Return, exactly and in full, the lines of the records below starting at the one with "Program: Ansatz 0.2.0." and ending at the one with "The structure is", and no other lines.

++++ RECORD SET ++++
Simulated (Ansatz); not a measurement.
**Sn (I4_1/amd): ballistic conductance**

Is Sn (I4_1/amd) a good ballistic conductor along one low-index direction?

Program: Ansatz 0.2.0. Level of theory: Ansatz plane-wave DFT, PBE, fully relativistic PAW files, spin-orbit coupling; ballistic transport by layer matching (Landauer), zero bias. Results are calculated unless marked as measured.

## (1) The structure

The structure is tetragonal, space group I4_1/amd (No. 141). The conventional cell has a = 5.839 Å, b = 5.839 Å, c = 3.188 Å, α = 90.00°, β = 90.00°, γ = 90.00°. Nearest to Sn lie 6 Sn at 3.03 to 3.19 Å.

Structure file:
++++

[EXERCISE ANSWER]
Program: Ansatz 0.2.0. Level of theory: Ansatz plane-wave DFT, PBE, fully relativistic PAW files, spin-orbit coupling; ballistic transport by layer matching (Landauer), zero bias. Results are calculated unless marked as measured.

## (1) The structure

The structure is tetragonal, space group I4_1/amd (No. 141). The conventional cell has a = 5.839 Å, b = 5.839 Å, c = 3.188 Å, α = 90.00°, β = 90.00°, γ = 90.00°. Nearest to Sn lie 6 Sn at 3.03 to 3.19 Å.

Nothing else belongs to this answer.